* [Data under study]
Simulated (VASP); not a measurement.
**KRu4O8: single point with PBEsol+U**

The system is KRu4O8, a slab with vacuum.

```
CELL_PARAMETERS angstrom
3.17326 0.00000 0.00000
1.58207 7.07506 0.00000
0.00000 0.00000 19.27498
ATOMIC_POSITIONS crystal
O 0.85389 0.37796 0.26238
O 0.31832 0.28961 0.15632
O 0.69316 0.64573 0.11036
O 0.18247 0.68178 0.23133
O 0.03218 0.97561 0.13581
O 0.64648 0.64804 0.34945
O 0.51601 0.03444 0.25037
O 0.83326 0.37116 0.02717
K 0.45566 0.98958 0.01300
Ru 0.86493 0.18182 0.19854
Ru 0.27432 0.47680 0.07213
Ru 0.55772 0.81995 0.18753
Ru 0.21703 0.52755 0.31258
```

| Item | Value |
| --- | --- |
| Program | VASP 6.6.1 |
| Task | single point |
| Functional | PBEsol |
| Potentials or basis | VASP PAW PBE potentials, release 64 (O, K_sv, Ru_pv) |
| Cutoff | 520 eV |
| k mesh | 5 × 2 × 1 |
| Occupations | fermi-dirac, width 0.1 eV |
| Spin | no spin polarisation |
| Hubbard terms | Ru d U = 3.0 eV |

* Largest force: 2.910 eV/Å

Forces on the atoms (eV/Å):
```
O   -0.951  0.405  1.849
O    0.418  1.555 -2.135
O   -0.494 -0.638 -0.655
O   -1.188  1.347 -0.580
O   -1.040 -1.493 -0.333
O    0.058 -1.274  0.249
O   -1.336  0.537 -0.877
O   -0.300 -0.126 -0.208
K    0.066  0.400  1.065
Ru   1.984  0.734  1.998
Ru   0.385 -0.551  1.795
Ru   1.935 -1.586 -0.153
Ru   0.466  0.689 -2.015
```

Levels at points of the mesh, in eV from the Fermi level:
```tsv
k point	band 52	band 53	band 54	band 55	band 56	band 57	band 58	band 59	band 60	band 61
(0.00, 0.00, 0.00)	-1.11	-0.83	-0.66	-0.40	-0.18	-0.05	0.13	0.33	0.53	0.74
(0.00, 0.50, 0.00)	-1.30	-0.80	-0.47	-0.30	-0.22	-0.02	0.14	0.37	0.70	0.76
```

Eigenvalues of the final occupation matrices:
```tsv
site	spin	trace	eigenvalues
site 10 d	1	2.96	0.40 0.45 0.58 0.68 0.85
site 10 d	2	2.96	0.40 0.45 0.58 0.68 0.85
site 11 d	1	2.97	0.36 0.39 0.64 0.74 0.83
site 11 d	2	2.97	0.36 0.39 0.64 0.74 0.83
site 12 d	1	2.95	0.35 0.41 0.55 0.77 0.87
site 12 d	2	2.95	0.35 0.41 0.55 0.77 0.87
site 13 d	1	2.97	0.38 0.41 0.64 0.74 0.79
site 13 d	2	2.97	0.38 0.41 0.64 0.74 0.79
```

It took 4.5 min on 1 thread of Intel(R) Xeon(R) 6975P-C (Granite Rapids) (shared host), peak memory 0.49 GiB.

* [Assignment]
An exact transcription of the lines from the start of the listing through the line bearing "VASP 6.6.1 |" is the whole answer.

* [Written answer]
Simulated (VASP); not a measurement.
**KRu4O8: single point with PBEsol+U**

The system is KRu4O8, a slab with vacuum.

```
CELL_PARAMETERS angstrom
3.17326 0.00000 0.00000
1.58207 7.07506 0.00000
0.00000 0.00000 19.27498
ATOMIC_POSITIONS crystal
O 0.85389 0.37796 0.26238
O 0.31832 0.28961 0.15632
O 0.69316 0.64573 0.11036
O 0.18247 0.68178 0.23133
O 0.03218 0.97561 0.13581
O 0.64648 0.64804 0.34945
O 0.51601 0.03444 0.25037
O 0.83326 0.37116 0.02717
K 0.45566 0.98958 0.01300
Ru 0.86493 0.18182 0.19854
Ru 0.27432 0.47680 0.07213
Ru 0.55772 0.81995 0.18753
Ru 0.21703 0.52755 0.31258
```

| Item | Value |
| --- | --- |
| Program | VASP 6.6.1 |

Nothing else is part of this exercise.